Exercise:
Looking at the listing below, retype exactly the lines starting at the one containing "The count of" and ending at the one containing "Pressures in the", both included, and nothing else.

** Supplied material follows **
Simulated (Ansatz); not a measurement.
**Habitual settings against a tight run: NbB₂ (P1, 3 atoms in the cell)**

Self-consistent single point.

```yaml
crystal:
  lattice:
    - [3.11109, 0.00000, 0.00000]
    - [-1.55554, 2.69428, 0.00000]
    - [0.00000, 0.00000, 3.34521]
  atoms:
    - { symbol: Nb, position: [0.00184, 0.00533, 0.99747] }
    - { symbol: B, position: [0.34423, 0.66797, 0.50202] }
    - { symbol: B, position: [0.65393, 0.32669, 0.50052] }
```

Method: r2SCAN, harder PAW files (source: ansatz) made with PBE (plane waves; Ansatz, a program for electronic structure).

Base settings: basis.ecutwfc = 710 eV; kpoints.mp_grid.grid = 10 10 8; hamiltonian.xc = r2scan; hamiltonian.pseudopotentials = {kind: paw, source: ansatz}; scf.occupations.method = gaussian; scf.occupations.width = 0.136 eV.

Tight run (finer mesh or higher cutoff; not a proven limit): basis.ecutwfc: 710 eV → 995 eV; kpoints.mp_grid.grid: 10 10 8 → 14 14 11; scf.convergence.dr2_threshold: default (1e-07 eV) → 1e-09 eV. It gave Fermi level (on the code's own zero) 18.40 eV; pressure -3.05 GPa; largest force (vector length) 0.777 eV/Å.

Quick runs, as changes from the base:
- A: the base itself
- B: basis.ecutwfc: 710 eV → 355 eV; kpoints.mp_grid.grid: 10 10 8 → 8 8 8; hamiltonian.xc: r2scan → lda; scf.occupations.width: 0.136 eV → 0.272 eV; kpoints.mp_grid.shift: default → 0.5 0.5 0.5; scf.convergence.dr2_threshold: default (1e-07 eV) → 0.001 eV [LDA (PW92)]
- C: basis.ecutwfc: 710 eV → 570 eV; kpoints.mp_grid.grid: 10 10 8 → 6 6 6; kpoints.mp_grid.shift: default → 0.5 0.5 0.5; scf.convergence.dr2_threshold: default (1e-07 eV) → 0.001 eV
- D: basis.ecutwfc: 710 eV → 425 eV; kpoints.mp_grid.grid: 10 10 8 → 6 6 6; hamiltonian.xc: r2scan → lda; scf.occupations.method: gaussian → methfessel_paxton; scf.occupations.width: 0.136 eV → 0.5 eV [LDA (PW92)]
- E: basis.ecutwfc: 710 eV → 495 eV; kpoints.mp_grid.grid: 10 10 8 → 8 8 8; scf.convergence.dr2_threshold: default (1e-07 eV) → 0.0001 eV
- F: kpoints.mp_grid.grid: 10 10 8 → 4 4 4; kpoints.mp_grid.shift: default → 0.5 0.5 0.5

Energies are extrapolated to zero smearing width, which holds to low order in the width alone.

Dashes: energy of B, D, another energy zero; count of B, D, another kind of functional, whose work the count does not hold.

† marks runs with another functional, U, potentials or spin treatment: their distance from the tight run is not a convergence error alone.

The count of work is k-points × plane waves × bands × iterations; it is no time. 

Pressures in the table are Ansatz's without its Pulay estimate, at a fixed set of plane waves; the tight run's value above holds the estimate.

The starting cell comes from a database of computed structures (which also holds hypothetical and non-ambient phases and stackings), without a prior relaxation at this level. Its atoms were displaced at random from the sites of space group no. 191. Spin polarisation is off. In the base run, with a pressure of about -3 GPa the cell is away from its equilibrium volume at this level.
** End of Supplied material **

Exercise result:
The count of work is k-points × plane waves × bands × iterations; it is no time. 

Pressures in the table are Ansatz's without its Pulay estimate, at a fixed set of plane waves; the tight run's value above holds the estimate.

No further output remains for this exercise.